● **Exercise data**:
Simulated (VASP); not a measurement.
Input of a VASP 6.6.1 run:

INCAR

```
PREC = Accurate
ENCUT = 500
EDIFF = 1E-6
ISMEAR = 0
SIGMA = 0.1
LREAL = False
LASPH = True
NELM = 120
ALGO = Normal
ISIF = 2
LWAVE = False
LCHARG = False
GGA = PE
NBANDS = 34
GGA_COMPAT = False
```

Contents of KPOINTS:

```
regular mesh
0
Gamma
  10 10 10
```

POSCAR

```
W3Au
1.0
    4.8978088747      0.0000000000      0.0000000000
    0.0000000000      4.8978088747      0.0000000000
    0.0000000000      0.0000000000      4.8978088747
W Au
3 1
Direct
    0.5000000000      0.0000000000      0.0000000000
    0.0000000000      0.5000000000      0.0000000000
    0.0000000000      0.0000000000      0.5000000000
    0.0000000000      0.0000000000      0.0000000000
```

● **Brief**: When you restate the listing, keep each line identical to the original.

● **Exercise solution**:
Simulated (VASP); not a measurement.
Input of a VASP 6.6.1 run:

INCAR

```
PREC = Accurate
ENCUT = 500
EDIFF = 1E-6
ISMEAR = 0
SIGMA = 0.1
LREAL = False
LASPH = True
NELM = 120
ALGO = Normal
ISIF = 2
LWAVE = False
LCHARG = False
GGA = PE
NBANDS = 34
GGA_COMPAT = False
```

Contents of KPOINTS:

```
regular mesh
0
Gamma
  10 10 10
```

POSCAR

```
W3Au
1.0
    4.8978088747      0.0000000000      0.0000000000
    0.0000000000      4.8978088747      0.0000000000
    0.0000000000      0.0000000000      4.8978088747
W Au
3 1
Direct
    0.5000000000      0.0000000000      0.0000000000
    0.0000000000      0.5000000000      0.0000000000
    0.0000000000      0.0000000000      0.5000000000
    0.0000000000      0.0000000000      0.0000000000
```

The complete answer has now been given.